(Exercise) The records are given next. Repeat each one exactly.

(Given records)
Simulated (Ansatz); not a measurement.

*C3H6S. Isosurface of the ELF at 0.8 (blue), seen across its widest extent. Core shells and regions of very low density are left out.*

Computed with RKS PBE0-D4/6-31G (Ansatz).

(Worked solution)
Simulated (Ansatz); not a measurement.

*C3H6S. Isosurface of the ELF at 0.8 (blue), seen across its widest extent. Core shells and regions of very low density are left out.*

Computed with RKS PBE0-D4/6-31G (Ansatz).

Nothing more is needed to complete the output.